* [MATERIAL SUPPLIED]:
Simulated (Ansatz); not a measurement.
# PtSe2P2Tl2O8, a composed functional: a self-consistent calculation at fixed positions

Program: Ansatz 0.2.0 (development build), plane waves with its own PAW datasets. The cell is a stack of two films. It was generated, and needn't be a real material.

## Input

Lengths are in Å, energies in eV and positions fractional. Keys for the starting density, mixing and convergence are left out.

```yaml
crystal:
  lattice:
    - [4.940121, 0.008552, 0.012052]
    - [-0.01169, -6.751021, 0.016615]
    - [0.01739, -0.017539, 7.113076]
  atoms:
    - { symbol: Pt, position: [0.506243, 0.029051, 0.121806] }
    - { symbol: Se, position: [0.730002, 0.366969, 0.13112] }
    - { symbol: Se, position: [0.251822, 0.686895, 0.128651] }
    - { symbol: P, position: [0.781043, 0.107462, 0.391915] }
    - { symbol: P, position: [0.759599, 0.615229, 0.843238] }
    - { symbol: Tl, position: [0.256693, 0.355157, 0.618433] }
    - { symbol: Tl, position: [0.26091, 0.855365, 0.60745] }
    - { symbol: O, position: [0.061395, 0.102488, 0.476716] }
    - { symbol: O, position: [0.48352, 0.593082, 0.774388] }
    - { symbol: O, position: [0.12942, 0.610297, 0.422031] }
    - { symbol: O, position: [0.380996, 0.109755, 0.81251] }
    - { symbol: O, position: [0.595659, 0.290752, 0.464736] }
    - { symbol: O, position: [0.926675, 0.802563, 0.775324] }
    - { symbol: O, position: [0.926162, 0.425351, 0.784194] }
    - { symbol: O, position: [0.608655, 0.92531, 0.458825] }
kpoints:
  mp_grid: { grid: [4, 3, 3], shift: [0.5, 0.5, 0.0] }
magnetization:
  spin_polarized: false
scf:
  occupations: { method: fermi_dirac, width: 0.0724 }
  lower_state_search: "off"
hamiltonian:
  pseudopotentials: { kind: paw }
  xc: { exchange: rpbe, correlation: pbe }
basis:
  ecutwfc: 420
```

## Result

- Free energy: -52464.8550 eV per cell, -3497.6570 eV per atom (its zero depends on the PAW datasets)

* [WORK ITEM]:
Only the lines from the beginning of the listing through the line containing "# PtSe2P2Tl2O8, a" are wanted, each restated word for word.

* [RESULT]:
Simulated (Ansatz); not a measurement.
# PtSe2P2Tl2O8, a composed functional: a self-consistent calculation at fixed positions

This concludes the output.